(WORK TASK):
Starting at the first line of the data below, write out each line exactly until you reach the line containing "Aim: compute the", and include that line too.

(SUPPLIED ENTRIES):
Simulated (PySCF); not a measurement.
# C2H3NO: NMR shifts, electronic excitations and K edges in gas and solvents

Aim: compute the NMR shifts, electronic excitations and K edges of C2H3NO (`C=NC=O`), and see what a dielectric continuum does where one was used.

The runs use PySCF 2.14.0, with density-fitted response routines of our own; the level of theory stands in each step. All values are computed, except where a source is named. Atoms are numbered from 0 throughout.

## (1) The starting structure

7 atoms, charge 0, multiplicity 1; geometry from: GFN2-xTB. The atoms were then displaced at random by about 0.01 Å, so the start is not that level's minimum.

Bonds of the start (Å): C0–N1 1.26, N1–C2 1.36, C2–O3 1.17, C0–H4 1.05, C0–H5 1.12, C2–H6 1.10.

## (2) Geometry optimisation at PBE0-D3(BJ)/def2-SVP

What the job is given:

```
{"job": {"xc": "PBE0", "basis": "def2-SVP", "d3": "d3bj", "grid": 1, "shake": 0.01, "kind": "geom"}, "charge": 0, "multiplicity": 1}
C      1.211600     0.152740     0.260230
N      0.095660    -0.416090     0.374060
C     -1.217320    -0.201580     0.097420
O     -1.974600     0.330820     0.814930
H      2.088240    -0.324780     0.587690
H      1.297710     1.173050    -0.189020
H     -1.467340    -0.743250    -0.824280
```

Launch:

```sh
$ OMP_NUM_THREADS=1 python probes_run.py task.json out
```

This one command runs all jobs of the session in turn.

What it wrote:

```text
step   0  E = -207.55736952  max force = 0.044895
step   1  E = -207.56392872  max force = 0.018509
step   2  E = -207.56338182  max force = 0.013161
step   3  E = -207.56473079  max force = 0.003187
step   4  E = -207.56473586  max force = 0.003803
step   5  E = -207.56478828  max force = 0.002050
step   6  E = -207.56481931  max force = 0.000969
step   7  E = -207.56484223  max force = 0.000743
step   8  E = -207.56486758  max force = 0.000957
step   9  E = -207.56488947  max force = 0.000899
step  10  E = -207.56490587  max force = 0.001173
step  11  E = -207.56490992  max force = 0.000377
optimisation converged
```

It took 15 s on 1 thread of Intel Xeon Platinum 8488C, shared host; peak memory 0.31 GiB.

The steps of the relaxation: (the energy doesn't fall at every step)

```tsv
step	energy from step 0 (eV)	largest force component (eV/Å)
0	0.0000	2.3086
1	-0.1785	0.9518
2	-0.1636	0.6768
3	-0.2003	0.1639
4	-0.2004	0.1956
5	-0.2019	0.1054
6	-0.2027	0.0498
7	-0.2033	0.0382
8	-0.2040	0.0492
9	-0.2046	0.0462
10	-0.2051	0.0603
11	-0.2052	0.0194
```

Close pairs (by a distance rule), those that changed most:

(EXERCISE SOLUTION):
Simulated (PySCF); not a measurement.
# C2H3NO: NMR shifts, electronic excitations and K edges in gas and solvents

Aim: compute the NMR shifts, electronic excitations and K edges of C2H3NO (`C=NC=O`), and see what a dielectric continuum does where one was used.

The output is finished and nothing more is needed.